**Work request**: The expected output is the complete listing, copied exactly.

**Available data**:
__________

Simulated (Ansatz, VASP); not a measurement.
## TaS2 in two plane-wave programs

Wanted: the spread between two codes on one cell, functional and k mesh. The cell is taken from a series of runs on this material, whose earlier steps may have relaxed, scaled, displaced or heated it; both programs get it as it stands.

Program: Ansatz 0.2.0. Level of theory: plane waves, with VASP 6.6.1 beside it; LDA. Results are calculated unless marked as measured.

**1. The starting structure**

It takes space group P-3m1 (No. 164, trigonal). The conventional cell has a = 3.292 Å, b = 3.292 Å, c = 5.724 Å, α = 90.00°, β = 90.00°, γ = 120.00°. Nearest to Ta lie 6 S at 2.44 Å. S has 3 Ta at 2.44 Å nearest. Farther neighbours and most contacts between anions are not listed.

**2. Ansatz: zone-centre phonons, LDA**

__________

**Your solution**:
Simulated (Ansatz, VASP); not a measurement.
## TaS2 in two plane-wave programs

Wanted: the spread between two codes on one cell, functional and k mesh. The cell is taken from a series of runs on this material, whose earlier steps may have relaxed, scaled, displaced or heated it; both programs get it as it stands.

Program: Ansatz 0.2.0. Level of theory: plane waves, with VASP 6.6.1 beside it; LDA. Results are calculated unless marked as measured.

**1. The starting structure**

It takes space group P-3m1 (No. 164, trigonal). The conventional cell has a = 3.292 Å, b = 3.292 Å, c = 5.724 Å, α = 90.00°, β = 90.00°, γ = 120.00°. Nearest to Ta lie 6 S at 2.44 Å. S has 3 Ta at 2.44 Å nearest. Farther neighbours and most contacts between anions are not listed.

**2. Ansatz: zone-centre phonons, LDA**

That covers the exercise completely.